» **WORK INSTRUCTION**
Counting the line with "Aim: the single point of W with PBE." as the last one, copy out the lines of the data exactly from the first onward.

» **LISTED ENTRIES**
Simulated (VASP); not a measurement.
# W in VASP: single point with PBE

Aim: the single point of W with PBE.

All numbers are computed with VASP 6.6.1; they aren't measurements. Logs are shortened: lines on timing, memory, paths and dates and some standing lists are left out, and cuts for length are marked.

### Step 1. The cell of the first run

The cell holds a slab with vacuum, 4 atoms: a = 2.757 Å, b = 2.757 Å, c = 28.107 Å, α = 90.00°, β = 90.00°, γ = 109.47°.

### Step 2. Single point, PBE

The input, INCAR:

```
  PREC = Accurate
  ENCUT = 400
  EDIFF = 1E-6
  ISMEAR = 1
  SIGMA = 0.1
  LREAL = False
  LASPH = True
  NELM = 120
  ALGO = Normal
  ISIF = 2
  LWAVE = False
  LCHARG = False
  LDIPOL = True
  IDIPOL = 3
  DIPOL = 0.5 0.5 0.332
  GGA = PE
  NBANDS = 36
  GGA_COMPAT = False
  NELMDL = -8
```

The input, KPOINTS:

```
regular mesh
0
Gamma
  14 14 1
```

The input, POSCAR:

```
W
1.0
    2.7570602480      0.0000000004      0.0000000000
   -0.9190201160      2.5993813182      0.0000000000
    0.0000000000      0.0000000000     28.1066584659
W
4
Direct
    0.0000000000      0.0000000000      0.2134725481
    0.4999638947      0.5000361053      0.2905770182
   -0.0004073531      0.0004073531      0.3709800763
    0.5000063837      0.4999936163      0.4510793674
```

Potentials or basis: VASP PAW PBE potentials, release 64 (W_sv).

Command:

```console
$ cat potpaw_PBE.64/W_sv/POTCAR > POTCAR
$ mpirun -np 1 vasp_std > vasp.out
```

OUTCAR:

» **YOUR SOLUTION**
Simulated (VASP); not a measurement.
# W in VASP: single point with PBE

Aim: the single point of W with PBE.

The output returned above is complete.